» **WORK ITEM**
The complete set of records should be given again verbatim.

» **GIVEN DATA**
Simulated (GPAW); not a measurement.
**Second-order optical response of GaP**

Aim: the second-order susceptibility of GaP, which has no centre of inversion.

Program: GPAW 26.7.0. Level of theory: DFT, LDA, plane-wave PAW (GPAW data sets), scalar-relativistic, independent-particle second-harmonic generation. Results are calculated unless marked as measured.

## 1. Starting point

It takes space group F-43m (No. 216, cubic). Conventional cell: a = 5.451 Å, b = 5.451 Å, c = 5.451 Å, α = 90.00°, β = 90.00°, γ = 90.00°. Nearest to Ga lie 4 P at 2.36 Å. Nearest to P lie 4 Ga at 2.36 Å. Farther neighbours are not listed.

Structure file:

» **ANSWER BOX**
Simulated (GPAW); not a measurement.
**Second-order optical response of GaP**

Aim: the second-order susceptibility of GaP, which has no centre of inversion.

Program: GPAW 26.7.0. Level of theory: DFT, LDA, plane-wave PAW (GPAW data sets), scalar-relativistic, independent-particle second-harmonic generation. Results are calculated unless marked as measured.

## 1. Starting point

It takes space group F-43m (No. 216, cubic). Conventional cell: a = 5.451 Å, b = 5.451 Å, c = 5.451 Å, α = 90.00°, β = 90.00°, γ = 90.00°. Nearest to Ga lie 4 P at 2.36 Å. Nearest to P lie 4 Ga at 2.36 Å. Farther neighbours are not listed.

Structure file:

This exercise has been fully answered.